ACTIVITY: Please give back the listing exactly as it reads.

DATASET RECORDS:
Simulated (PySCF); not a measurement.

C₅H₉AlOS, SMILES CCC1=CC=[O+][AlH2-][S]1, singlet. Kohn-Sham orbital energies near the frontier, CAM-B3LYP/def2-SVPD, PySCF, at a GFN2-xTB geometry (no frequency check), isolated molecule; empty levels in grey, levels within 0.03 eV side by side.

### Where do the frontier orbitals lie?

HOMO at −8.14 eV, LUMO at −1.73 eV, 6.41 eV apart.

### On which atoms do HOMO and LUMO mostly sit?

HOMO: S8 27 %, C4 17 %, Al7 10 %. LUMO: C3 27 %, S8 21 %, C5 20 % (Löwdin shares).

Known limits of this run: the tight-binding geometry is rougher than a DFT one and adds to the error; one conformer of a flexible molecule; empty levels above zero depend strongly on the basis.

WRITTEN REPLY:
Simulated (PySCF); not a measurement.

C₅H₉AlOS, SMILES CCC1=CC=[O+][AlH2-][S]1, singlet. Kohn-Sham orbital energies near the frontier, CAM-B3LYP/def2-SVPD, PySCF, at a GFN2-xTB geometry (no frequency check), isolated molecule; empty levels in grey, levels within 0.03 eV side by side.

### Where do the frontier orbitals lie?

HOMO at −8.14 eV, LUMO at −1.73 eV, 6.41 eV apart.

### On which atoms do HOMO and LUMO mostly sit?

HOMO: S8 27 %, C4 17 %, Al7 10 %. LUMO: C3 27 %, S8 21 %, C5 20 % (Löwdin shares).

Known limits of this run: the tight-binding geometry is rougher than a DFT one and adds to the error; one conformer of a flexible molecule; empty levels above zero depend strongly on the basis.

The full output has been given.